== Entries provided ==
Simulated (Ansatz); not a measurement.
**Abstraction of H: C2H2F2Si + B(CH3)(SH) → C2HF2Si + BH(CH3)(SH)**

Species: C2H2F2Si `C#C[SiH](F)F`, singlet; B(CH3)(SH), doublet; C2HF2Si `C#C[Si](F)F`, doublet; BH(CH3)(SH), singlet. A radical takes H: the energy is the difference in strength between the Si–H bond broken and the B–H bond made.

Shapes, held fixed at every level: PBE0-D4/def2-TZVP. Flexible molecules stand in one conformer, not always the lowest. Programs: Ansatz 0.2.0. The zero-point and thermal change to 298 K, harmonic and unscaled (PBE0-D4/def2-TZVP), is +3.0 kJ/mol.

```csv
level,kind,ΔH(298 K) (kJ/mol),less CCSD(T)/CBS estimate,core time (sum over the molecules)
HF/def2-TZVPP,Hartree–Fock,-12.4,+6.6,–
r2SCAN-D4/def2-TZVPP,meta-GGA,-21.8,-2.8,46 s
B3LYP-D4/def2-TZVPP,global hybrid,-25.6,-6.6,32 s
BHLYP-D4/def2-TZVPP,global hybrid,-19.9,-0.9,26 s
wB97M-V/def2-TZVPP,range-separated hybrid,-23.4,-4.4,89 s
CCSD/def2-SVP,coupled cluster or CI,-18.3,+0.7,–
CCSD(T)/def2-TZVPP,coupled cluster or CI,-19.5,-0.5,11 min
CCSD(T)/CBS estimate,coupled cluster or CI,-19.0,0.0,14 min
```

== Exercise ==
In full and without changes, give the data above once more.

== Solution ==
Simulated (Ansatz); not a measurement.
**Abstraction of H: C2H2F2Si + B(CH3)(SH) → C2HF2Si + BH(CH3)(SH)**

Species: C2H2F2Si `C#C[SiH](F)F`, singlet; B(CH3)(SH), doublet; C2HF2Si `C#C[Si](F)F`, doublet; BH(CH3)(SH), singlet. A radical takes H: the energy is the difference in strength between the Si–H bond broken and the B–H bond made.

Shapes, held fixed at every level: PBE0-D4/def2-TZVP. Flexible molecules stand in one conformer, not always the lowest. Programs: Ansatz 0.2.0. The zero-point and thermal change to 298 K, harmonic and unscaled (PBE0-D4/def2-TZVP), is +3.0 kJ/mol.

```csv
level,kind,ΔH(298 K) (kJ/mol),less CCSD(T)/CBS estimate,core time (sum over the molecules)
HF/def2-TZVPP,Hartree–Fock,-12.4,+6.6,–
r2SCAN-D4/def2-TZVPP,meta-GGA,-21.8,-2.8,46 s
B3LYP-D4/def2-TZVPP,global hybrid,-25.6,-6.6,32 s
BHLYP-D4/def2-TZVPP,global hybrid,-19.9,-0.9,26 s
wB97M-V/def2-TZVPP,range-separated hybrid,-23.4,-4.4,89 s
CCSD/def2-SVP,coupled cluster or CI,-18.3,+0.7,–
CCSD(T)/def2-TZVPP,coupled cluster or CI,-19.5,-0.5,11 min
CCSD(T)/CBS estimate,coupled cluster or CI,-19.0,0.0,14 min
```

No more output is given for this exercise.